TASK ITEM => Print word for word the first line of the records below and every following line through the one containing "Fitted components of"; print nothing else.

──────

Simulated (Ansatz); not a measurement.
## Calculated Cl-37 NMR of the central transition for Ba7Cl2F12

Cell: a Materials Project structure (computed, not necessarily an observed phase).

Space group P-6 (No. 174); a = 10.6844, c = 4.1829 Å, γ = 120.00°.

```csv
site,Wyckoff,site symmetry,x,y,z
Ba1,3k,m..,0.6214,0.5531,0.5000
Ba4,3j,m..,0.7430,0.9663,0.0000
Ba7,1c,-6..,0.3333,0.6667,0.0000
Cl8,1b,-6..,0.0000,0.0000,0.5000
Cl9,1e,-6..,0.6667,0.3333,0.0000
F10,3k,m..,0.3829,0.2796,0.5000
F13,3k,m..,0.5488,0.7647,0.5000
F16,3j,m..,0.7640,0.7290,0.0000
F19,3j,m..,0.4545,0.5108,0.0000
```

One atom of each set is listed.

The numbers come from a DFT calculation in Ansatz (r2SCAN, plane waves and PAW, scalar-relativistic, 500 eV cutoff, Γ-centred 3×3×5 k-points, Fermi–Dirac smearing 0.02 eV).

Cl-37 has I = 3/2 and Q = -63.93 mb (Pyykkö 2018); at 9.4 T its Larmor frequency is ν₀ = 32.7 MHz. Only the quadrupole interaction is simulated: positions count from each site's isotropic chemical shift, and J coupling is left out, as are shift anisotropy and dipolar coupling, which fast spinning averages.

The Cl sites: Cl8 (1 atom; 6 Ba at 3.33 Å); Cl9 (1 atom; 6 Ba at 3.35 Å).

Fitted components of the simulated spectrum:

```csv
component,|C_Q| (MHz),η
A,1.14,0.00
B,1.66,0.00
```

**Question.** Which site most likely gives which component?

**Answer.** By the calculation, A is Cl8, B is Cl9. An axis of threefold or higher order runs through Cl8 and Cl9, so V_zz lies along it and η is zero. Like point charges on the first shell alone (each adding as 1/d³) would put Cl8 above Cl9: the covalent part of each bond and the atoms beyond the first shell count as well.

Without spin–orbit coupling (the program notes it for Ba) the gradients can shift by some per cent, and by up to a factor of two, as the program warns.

──────

ANSWER AREA =>
Simulated (Ansatz); not a measurement.
## Calculated Cl-37 NMR of the central transition for Ba7Cl2F12

Cell: a Materials Project structure (computed, not necessarily an observed phase).

Space group P-6 (No. 174); a = 10.6844, c = 4.1829 Å, γ = 120.00°.

```csv
site,Wyckoff,site symmetry,x,y,z
Ba1,3k,m..,0.6214,0.5531,0.5000
Ba4,3j,m..,0.7430,0.9663,0.0000
Ba7,1c,-6..,0.3333,0.6667,0.0000
Cl8,1b,-6..,0.0000,0.0000,0.5000
Cl9,1e,-6..,0.6667,0.3333,0.0000
F10,3k,m..,0.3829,0.2796,0.5000
F13,3k,m..,0.5488,0.7647,0.5000
F16,3j,m..,0.7640,0.7290,0.0000
F19,3j,m..,0.4545,0.5108,0.0000
```

One atom of each set is listed.

The numbers come from a DFT calculation in Ansatz (r2SCAN, plane waves and PAW, scalar-relativistic, 500 eV cutoff, Γ-centred 3×3×5 k-points, Fermi–Dirac smearing 0.02 eV).

Cl-37 has I = 3/2 and Q = -63.93 mb (Pyykkö 2018); at 9.4 T its Larmor frequency is ν₀ = 32.7 MHz. Only the quadrupole interaction is simulated: positions count from each site's isotropic chemical shift, and J coupling is left out, as are shift anisotropy and dipolar coupling, which fast spinning averages.

The Cl sites: Cl8 (1 atom; 6 Ba at 3.33 Å); Cl9 (1 atom; 6 Ba at 3.35 Å).

Fitted components of the simulated spectrum:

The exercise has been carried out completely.